• **REQUIREMENT**
Please write out, exactly as given, every line of the entries below up to and including the line with "# Bands of PtS₂ along high-symmetry lines".

%%
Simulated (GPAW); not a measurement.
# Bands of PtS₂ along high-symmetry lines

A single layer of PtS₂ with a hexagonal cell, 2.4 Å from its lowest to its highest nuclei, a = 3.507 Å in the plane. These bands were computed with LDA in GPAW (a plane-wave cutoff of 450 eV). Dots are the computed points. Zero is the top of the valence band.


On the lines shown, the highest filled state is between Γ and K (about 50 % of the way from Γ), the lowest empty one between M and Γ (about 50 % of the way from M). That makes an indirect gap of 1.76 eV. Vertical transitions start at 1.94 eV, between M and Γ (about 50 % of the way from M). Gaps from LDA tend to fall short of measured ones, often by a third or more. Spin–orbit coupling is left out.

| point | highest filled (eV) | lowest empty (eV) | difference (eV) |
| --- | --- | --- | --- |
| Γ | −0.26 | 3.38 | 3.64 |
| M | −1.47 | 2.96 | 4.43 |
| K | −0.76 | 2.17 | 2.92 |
%%

• **YOUR RESPONSE**
Simulated (GPAW); not a measurement.
# Bands of PtS₂ along high-symmetry lines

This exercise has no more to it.